Work item.
Your task is to retype each line of the data below exactly.

Dataset entries.
:::
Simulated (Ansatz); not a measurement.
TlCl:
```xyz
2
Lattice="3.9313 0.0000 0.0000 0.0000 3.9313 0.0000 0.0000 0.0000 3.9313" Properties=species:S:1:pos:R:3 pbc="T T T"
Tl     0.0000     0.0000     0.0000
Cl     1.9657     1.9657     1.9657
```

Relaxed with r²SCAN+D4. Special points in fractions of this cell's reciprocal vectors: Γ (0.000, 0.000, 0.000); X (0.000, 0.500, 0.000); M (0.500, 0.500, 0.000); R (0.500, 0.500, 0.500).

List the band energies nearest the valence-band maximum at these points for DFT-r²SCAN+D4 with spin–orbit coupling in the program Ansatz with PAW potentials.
:::

Exercise output.
Simulated (Ansatz); not a measurement.
TlCl:
```xyz
2
Lattice="3.9313 0.0000 0.0000 0.0000 3.9313 0.0000 0.0000 0.0000 3.9313" Properties=species:S:1:pos:R:3 pbc="T T T"
Tl     0.0000     0.0000     0.0000
Cl     1.9657     1.9657     1.9657
```

Relaxed with r²SCAN+D4. Special points in fractions of this cell's reciprocal vectors: Γ (0.000, 0.000, 0.000); X (0.000, 0.500, 0.000); M (0.500, 0.500, 0.000); R (0.500, 0.500, 0.500).

List the band energies nearest the valence-band maximum at these points for DFT-r²SCAN+D4 with spin–orbit coupling in the program Ansatz with PAW potentials.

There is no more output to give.